━━━━━━━━
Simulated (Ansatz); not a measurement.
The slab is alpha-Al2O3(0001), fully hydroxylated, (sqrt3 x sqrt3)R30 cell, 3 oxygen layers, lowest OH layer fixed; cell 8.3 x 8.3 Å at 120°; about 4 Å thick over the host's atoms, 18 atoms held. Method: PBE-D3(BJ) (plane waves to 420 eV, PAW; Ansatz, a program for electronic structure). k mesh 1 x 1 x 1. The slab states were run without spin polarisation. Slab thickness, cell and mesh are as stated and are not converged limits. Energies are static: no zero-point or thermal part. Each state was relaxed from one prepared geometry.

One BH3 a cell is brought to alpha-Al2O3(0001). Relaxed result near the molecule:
━━━━━━━━

■ **Requirement**
The entries are to be transcribed exactly, each line in full.

■ **Answer box**
Simulated (Ansatz); not a measurement.
The slab is alpha-Al2O3(0001), fully hydroxylated, (sqrt3 x sqrt3)R30 cell, 3 oxygen layers, lowest OH layer fixed; cell 8.3 x 8.3 Å at 120°; about 4 Å thick over the host's atoms, 18 atoms held. Method: PBE-D3(BJ) (plane waves to 420 eV, PAW; Ansatz, a program for electronic structure). k mesh 1 x 1 x 1. The slab states were run without spin polarisation. Slab thickness, cell and mesh are as stated and are not converged limits. Energies are static: no zero-point or thermal part. Each state was relaxed from one prepared geometry.

One BH3 a cell is brought to alpha-Al2O3(0001). Relaxed result near the molecule:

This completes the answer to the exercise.